• **INPUT DATA**:
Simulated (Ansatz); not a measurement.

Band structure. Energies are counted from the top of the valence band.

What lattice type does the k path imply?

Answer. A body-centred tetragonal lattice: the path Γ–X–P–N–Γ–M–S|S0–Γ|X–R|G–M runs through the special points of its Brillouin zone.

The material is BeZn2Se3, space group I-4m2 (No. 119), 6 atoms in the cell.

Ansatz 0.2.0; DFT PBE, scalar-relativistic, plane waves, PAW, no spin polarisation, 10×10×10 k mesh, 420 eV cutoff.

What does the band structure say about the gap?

• **ASSIGNMENT**:
Every entry needs to be copied again, word for word.

• **YOUR RESPONSE**:
Simulated (Ansatz); not a measurement.

Band structure. Energies are counted from the top of the valence band.

What lattice type does the k path imply?

Answer. A body-centred tetragonal lattice: the path Γ–X–P–N–Γ–M–S|S0–Γ|X–R|G–M runs through the special points of its Brillouin zone.

The material is BeZn2Se3, space group I-4m2 (No. 119), 6 atoms in the cell.

Ansatz 0.2.0; DFT PBE, scalar-relativistic, plane waves, PAW, no spin polarisation, 10×10×10 k mesh, 420 eV cutoff.

What does the band structure say about the gap?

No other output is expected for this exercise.